=== TASK ITEM ===
In the material below, find the line containing "On which lines" and the line containing "Answer. Bands cross", then reproduce exactly both of them and every line between, and nothing else.

=== SUPPLIED MATERIAL ===
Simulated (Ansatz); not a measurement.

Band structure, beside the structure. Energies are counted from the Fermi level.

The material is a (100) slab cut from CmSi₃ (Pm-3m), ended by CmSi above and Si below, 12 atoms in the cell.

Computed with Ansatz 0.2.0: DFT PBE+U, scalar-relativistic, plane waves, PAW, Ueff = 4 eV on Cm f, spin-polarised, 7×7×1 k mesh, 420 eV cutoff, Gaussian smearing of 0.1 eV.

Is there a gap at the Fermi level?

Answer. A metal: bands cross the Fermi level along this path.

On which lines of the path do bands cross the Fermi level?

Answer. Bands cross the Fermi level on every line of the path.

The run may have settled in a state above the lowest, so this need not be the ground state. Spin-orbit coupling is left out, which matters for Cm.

=== YOUR RESPONSE ===
On which lines of the path do bands cross the Fermi level?

Answer. Bands cross the Fermi level on every line of the path.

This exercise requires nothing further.